### [Work request]
Whatever the records say, set them down exactly.

### [Record excerpts]
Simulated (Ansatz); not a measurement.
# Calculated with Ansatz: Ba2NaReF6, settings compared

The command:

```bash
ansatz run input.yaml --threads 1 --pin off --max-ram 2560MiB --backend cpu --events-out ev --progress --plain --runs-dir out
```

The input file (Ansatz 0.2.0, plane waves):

### [Exercise output]
Simulated (Ansatz); not a measurement.
# Calculated with Ansatz: Ba2NaReF6, settings compared

The command:

```bash
ansatz run input.yaml --threads 1 --pin off --max-ram 2560MiB --backend cpu --events-out ev --progress --plain --runs-dir out
```

The input file (Ansatz 0.2.0, plane waves):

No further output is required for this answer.